REQUIREMENT: Your answer should be an exact copy of the lines from the start of the entries to the line containing "This is a report", both included.

PROVIDED MATERIAL:
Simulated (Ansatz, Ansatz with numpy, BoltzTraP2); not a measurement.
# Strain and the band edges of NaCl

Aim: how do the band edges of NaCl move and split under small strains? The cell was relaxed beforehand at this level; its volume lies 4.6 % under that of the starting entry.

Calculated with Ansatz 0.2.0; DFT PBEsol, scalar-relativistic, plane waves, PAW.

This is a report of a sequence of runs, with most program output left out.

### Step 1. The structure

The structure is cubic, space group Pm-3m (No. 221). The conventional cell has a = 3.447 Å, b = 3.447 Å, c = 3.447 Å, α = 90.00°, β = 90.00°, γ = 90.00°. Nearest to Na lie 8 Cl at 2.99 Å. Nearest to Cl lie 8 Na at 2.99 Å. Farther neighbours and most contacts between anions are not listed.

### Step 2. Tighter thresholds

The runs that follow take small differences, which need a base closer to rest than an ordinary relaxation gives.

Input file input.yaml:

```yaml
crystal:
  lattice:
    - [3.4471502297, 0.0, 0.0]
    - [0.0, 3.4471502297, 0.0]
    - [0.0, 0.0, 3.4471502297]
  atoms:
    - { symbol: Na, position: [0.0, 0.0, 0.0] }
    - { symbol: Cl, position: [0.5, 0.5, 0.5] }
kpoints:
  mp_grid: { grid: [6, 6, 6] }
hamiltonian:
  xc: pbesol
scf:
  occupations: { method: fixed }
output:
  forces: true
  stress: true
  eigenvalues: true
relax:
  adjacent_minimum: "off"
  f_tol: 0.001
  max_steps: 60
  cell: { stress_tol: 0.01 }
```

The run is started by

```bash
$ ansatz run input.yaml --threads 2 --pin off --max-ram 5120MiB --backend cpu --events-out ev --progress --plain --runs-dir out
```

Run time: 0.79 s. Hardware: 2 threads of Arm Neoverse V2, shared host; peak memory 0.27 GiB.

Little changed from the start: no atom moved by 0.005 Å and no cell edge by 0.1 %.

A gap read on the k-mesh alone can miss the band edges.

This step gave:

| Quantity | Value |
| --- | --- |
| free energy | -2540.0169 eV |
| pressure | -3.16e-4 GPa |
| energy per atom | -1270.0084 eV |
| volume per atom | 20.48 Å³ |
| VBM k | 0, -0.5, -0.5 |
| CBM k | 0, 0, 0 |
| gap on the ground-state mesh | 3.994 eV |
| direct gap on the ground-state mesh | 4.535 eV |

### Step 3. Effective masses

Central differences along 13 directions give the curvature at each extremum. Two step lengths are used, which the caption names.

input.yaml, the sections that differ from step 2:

TASK OUTPUT:
Simulated (Ansatz, Ansatz with numpy, BoltzTraP2); not a measurement.
# Strain and the band edges of NaCl

Aim: how do the band edges of NaCl move and split under small strains? The cell was relaxed beforehand at this level; its volume lies 4.6 % under that of the starting entry.

Calculated with Ansatz 0.2.0; DFT PBEsol, scalar-relativistic, plane waves, PAW.

This is a report of a sequence of runs, with most program output left out.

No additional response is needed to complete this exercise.